> _Requirement_
Below are some records; write them all out again exactly.

—————

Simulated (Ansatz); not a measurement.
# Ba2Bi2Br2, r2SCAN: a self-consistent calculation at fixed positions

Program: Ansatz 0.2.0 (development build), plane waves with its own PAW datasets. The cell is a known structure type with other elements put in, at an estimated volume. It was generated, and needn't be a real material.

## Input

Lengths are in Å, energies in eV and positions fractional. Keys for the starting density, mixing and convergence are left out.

—————

> _Problem solution_
Simulated (Ansatz); not a measurement.
# Ba2Bi2Br2, r2SCAN: a self-consistent calculation at fixed positions

Program: Ansatz 0.2.0 (development build), plane waves with its own PAW datasets. The cell is a known structure type with other elements put in, at an estimated volume. It was generated, and needn't be a real material.

## Input

Lengths are in Å, energies in eV and positions fractional. Keys for the starting density, mixing and convergence are left out.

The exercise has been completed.